Records provided:
BEGIN
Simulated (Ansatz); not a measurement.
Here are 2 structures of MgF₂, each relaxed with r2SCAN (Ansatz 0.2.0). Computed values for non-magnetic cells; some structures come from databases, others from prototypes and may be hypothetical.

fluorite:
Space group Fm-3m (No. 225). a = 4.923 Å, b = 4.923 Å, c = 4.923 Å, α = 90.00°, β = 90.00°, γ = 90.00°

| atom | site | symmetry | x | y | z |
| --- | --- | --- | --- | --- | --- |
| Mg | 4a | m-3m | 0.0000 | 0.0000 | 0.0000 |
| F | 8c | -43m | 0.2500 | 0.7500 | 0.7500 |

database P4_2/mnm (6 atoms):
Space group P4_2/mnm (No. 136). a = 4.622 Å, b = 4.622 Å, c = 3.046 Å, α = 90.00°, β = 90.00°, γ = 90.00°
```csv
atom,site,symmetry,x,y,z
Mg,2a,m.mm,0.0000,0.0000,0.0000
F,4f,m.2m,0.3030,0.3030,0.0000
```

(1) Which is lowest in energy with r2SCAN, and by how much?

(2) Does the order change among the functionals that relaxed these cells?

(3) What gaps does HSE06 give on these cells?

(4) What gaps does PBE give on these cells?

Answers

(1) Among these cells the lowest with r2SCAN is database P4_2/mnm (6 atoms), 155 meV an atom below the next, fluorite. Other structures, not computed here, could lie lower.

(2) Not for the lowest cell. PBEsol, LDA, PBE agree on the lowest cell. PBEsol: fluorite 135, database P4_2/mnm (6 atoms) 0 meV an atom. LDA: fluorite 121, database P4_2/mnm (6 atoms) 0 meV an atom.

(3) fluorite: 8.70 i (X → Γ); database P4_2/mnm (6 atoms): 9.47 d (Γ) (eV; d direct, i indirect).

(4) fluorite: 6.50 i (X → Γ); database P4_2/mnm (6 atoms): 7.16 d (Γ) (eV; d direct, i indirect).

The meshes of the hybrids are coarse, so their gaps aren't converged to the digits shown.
END

Requirement: Return nothing but the lines from the top of the records above through the line that has "(2) Does the". Keep each one exact.

Written solution:
Simulated (Ansatz); not a measurement.
Here are 2 structures of MgF₂, each relaxed with r2SCAN (Ansatz 0.2.0). Computed values for non-magnetic cells; some structures come from databases, others from prototypes and may be hypothetical.

fluorite:
Space group Fm-3m (No. 225). a = 4.923 Å, b = 4.923 Å, c = 4.923 Å, α = 90.00°, β = 90.00°, γ = 90.00°

| atom | site | symmetry | x | y | z |
| --- | --- | --- | --- | --- | --- |
| Mg | 4a | m-3m | 0.0000 | 0.0000 | 0.0000 |
| F | 8c | -43m | 0.2500 | 0.7500 | 0.7500 |

database P4_2/mnm (6 atoms):
Space group P4_2/mnm (No. 136). a = 4.622 Å, b = 4.622 Å, c = 3.046 Å, α = 90.00°, β = 90.00°, γ = 90.00°
```csv
atom,site,symmetry,x,y,z
Mg,2a,m.mm,0.0000,0.0000,0.0000
F,4f,m.2m,0.3030,0.3030,0.0000
```

(1) Which is lowest in energy with r2SCAN, and by how much?

(2) Does the order change among the functionals that relaxed these cells?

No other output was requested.